• _WORK INSTRUCTION_
Here the job is to return only the lines of the material, exactly, from the first one to the line with "The gap is indirect, 2.64".

[[ PROVIDED DATA open ]]
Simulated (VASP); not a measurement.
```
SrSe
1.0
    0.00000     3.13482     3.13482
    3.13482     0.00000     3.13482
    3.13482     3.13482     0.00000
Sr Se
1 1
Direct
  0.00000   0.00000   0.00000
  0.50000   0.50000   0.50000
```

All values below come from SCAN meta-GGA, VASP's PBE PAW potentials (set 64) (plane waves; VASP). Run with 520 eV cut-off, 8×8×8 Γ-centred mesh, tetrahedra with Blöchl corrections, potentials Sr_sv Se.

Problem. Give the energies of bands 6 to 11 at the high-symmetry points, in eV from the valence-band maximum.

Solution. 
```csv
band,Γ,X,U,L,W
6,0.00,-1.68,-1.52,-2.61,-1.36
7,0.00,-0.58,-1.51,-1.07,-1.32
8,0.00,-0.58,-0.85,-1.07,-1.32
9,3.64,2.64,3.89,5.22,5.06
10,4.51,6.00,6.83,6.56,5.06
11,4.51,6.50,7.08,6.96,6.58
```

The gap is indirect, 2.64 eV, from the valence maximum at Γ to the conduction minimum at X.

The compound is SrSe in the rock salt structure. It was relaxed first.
[[ PROVIDED DATA closed ]]

• _EXERCISE SOLUTION_
Simulated (VASP); not a measurement.
```
SrSe
1.0
    0.00000     3.13482     3.13482
    3.13482     0.00000     3.13482
    3.13482     3.13482     0.00000
Sr Se
1 1
Direct
  0.00000   0.00000   0.00000
  0.50000   0.50000   0.50000
```

All values below come from SCAN meta-GGA, VASP's PBE PAW potentials (set 64) (plane waves; VASP). Run with 520 eV cut-off, 8×8×8 Γ-centred mesh, tetrahedra with Blöchl corrections, potentials Sr_sv Se.

Problem. Give the energies of bands 6 to 11 at the high-symmetry points, in eV from the valence-band maximum.

Solution. 
```csv
band,Γ,X,U,L,W
6,0.00,-1.68,-1.52,-2.61,-1.36
7,0.00,-0.58,-1.51,-1.07,-1.32
8,0.00,-0.58,-0.85,-1.07,-1.32
9,3.64,2.64,3.89,5.22,5.06
10,4.51,6.00,6.83,6.56,5.06
11,4.51,6.50,7.08,6.96,6.58
```

The gap is indirect, 2.64 eV, from the valence maximum at Γ to the conduction minimum at X.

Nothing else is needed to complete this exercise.